Start of Block
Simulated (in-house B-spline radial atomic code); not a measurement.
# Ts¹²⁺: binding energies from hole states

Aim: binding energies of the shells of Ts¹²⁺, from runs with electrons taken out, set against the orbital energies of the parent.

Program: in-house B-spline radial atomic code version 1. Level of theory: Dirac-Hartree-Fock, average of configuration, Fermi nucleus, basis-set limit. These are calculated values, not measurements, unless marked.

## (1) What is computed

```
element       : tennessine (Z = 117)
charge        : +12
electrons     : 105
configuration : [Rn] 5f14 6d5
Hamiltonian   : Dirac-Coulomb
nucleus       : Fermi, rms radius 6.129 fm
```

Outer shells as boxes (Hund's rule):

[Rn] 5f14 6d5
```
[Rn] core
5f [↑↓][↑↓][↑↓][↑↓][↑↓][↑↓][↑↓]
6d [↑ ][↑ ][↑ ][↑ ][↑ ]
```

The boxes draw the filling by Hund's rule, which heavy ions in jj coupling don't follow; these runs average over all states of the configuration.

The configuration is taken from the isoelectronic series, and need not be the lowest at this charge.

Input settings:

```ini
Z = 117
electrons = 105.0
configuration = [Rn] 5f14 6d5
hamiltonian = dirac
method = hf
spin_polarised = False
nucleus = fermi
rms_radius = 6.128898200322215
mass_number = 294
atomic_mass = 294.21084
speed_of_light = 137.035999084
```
End of Block

### WORK REQUEST
The full listing needs to be transcribed exactly.

### WRITTEN RESPONSE
Simulated (in-house B-spline radial atomic code); not a measurement.
# Ts¹²⁺: binding energies from hole states

Aim: binding energies of the shells of Ts¹²⁺, from runs with electrons taken out, set against the orbital energies of the parent.

Program: in-house B-spline radial atomic code version 1. Level of theory: Dirac-Hartree-Fock, average of configuration, Fermi nucleus, basis-set limit. These are calculated values, not measurements, unless marked.

## (1) What is computed

```
element       : tennessine (Z = 117)
charge        : +12
electrons     : 105
configuration : [Rn] 5f14 6d5
Hamiltonian   : Dirac-Coulomb
nucleus       : Fermi, rms radius 6.129 fm
```

Outer shells as boxes (Hund's rule):

[Rn] 5f14 6d5
```
[Rn] core
5f [↑↓][↑↓][↑↓][↑↓][↑↓][↑↓][↑↓]
6d [↑ ][↑ ][↑ ][↑ ][↑ ]
```

The boxes draw the filling by Hund's rule, which heavy ions in jj coupling don't follow; these runs average over all states of the configuration.

The configuration is taken from the isoelectronic series, and need not be the lowest at this charge.

Input settings:

```ini
Z = 117
electrons = 105.0
configuration = [Rn] 5f14 6d5
hamiltonian = dirac
method = hf
spin_polarised = False
nucleus = fermi
rms_radius = 6.128898200322215
mass_number = 294
atomic_mass = 294.21084
speed_of_light = 137.035999084
```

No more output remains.